#####
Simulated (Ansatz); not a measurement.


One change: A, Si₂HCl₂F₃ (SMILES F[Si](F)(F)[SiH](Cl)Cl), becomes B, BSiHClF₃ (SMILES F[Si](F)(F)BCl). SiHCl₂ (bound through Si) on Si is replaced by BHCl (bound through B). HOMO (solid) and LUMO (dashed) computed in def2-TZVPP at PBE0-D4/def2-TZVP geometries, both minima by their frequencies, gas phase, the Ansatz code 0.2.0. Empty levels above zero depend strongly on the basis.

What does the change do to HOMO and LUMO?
#####

Work request => Only the data above, repeated exactly, should make up the reply.

Task answer =>
Simulated (Ansatz); not a measurement.


One change: A, Si₂HCl₂F₃ (SMILES F[Si](F)(F)[SiH](Cl)Cl), becomes B, BSiHClF₃ (SMILES F[Si](F)(F)BCl). SiHCl₂ (bound through Si) on Si is replaced by BHCl (bound through B). HOMO (solid) and LUMO (dashed) computed in def2-TZVPP at PBE0-D4/def2-TZVP geometries, both minima by their frequencies, gas phase, the Ansatz code 0.2.0. Empty levels above zero depend strongly on the basis.

What does the change do to HOMO and LUMO?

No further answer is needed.